▸ Assignment:
Copy the records exactly. Every line must match.

◆ ◆ ◆ ◆ ◆ ◆ ◆

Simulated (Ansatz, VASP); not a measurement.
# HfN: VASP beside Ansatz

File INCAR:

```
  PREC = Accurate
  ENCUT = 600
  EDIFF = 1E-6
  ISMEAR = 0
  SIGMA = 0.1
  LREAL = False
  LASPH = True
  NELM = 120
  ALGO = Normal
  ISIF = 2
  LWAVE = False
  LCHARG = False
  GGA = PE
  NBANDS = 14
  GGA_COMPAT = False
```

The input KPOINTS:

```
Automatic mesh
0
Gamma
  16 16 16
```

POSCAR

◆ ◆ ◆ ◆ ◆ ◆ ◆

▸ Your solution:
Simulated (Ansatz, VASP); not a measurement.
# HfN: VASP beside Ansatz

File INCAR:

```
  PREC = Accurate
  ENCUT = 600
  EDIFF = 1E-6
  ISMEAR = 0
  SIGMA = 0.1
  LREAL = False
  LASPH = True
  NELM = 120
  ALGO = Normal
  ISIF = 2
  LWAVE = False
  LCHARG = False
  GGA = PE
  NBANDS = 14
  GGA_COMPAT = False
```

The input KPOINTS:

```
Automatic mesh
0
Gamma
  16 16 16
```

POSCAR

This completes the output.